Exercise ▸
Copy every record exactly.

Records supplied ▸
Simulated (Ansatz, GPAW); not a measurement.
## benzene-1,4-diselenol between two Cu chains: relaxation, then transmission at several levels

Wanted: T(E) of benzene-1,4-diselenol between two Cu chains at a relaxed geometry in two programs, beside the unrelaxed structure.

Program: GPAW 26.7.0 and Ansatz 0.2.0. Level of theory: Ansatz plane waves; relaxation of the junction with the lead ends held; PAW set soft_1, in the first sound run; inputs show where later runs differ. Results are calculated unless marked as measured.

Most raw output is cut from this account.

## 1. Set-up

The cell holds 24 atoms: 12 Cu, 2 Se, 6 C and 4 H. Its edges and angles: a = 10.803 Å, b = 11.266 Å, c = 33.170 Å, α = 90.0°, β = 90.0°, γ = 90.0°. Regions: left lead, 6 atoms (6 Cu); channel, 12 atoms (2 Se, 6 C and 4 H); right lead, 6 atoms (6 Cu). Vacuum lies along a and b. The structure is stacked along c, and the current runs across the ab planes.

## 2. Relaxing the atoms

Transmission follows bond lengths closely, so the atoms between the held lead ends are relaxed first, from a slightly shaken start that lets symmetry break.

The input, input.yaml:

Task response ▸
Simulated (Ansatz, GPAW); not a measurement.
## benzene-1,4-diselenol between two Cu chains: relaxation, then transmission at several levels

Wanted: T(E) of benzene-1,4-diselenol between two Cu chains at a relaxed geometry in two programs, beside the unrelaxed structure.

Program: GPAW 26.7.0 and Ansatz 0.2.0. Level of theory: Ansatz plane waves; relaxation of the junction with the lead ends held; PAW set soft_1, in the first sound run; inputs show where later runs differ. Results are calculated unless marked as measured.

Most raw output is cut from this account.

## 1. Set-up

The cell holds 24 atoms: 12 Cu, 2 Se, 6 C and 4 H. Its edges and angles: a = 10.803 Å, b = 11.266 Å, c = 33.170 Å, α = 90.0°, β = 90.0°, γ = 90.0°. Regions: left lead, 6 atoms (6 Cu); channel, 12 atoms (2 Se, 6 C and 4 H); right lead, 6 atoms (6 Cu). Vacuum lies along a and b. The structure is stacked along c, and the current runs across the ab planes.

## 2. Relaxing the atoms

Transmission follows bond lengths closely, so the atoms between the held lead ends are relaxed first, from a slightly shaken start that lets symmetry break.

The input, input.yaml:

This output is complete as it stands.